——
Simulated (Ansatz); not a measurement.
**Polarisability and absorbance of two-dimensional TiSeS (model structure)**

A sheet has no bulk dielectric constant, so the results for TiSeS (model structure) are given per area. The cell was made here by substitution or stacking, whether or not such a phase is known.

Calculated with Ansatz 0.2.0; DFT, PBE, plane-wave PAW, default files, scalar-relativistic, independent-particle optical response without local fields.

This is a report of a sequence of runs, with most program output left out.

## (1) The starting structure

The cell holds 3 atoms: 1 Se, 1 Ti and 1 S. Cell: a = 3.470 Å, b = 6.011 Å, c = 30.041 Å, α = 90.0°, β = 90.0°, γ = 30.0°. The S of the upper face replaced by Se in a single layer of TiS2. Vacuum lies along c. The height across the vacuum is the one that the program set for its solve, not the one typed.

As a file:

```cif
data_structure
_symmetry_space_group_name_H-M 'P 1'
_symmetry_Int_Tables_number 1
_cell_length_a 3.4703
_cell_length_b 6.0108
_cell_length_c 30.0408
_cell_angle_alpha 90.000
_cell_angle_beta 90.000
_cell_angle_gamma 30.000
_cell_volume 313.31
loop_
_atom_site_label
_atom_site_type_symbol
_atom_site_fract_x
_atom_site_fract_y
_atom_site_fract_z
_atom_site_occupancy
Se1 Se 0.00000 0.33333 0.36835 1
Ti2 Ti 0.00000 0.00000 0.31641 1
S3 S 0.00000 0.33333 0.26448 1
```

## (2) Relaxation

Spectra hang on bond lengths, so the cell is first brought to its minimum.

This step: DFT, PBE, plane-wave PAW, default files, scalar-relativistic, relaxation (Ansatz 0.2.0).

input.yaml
——

* _TASK ITEM_
Each entry given above is to be duplicated exactly.

* _EXPECTED ANSWER_
Simulated (Ansatz); not a measurement.
**Polarisability and absorbance of two-dimensional TiSeS (model structure)**

A sheet has no bulk dielectric constant, so the results for TiSeS (model structure) are given per area. The cell was made here by substitution or stacking, whether or not such a phase is known.

Calculated with Ansatz 0.2.0; DFT, PBE, plane-wave PAW, default files, scalar-relativistic, independent-particle optical response without local fields.

This is a report of a sequence of runs, with most program output left out.

## (1) The starting structure

The cell holds 3 atoms: 1 Se, 1 Ti and 1 S. Cell: a = 3.470 Å, b = 6.011 Å, c = 30.041 Å, α = 90.0°, β = 90.0°, γ = 30.0°. The S of the upper face replaced by Se in a single layer of TiS2. Vacuum lies along c. The height across the vacuum is the one that the program set for its solve, not the one typed.

As a file:

```cif
data_structure
_symmetry_space_group_name_H-M 'P 1'
_symmetry_Int_Tables_number 1
_cell_length_a 3.4703
_cell_length_b 6.0108
_cell_length_c 30.0408
_cell_angle_alpha 90.000
_cell_angle_beta 90.000
_cell_angle_gamma 30.000
_cell_volume 313.31
loop_
_atom_site_label
_atom_site_type_symbol
_atom_site_fract_x
_atom_site_fract_y
_atom_site_fract_z
_atom_site_occupancy
Se1 Se 0.00000 0.33333 0.36835 1
Ti2 Ti 0.00000 0.00000 0.31641 1
S3 S 0.00000 0.33333 0.26448 1
```

## (2) Relaxation

Spectra hang on bond lengths, so the cell is first brought to its minimum.

This step: DFT, PBE, plane-wave PAW, default files, scalar-relativistic, relaxation (Ansatz 0.2.0).

input.yaml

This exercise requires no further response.